# Action item:
Return only the lines running from the top of the entries to the line with "Cutoffs differ between", inclusive, exactly as written.

# Dataset records:
#####
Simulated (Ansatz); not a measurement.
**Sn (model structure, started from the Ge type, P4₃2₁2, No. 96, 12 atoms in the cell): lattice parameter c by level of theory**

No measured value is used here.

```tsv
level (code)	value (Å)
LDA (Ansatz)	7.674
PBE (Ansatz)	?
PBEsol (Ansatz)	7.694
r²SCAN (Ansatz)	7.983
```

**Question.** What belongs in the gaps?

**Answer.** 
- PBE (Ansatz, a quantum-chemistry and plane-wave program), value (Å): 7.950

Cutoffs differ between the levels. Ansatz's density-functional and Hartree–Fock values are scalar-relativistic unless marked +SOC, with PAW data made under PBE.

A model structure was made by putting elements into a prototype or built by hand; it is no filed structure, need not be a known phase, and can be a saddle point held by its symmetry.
#####

# Response area:
Simulated (Ansatz); not a measurement.
**Sn (model structure, started from the Ge type, P4₃2₁2, No. 96, 12 atoms in the cell): lattice parameter c by level of theory**

No measured value is used here.

```tsv
level (code)	value (Å)
LDA (Ansatz)	7.674
PBE (Ansatz)	?
PBEsol (Ansatz)	7.694
r²SCAN (Ansatz)	7.983
```

**Question.** What belongs in the gaps?

**Answer.** 
- PBE (Ansatz, a quantum-chemistry and plane-wave program), value (Å): 7.950

Cutoffs differ between the levels. Ansatz's density-functional and Hartree–Fock values are scalar-relativistic unless marked +SOC, with PAW data made under PBE.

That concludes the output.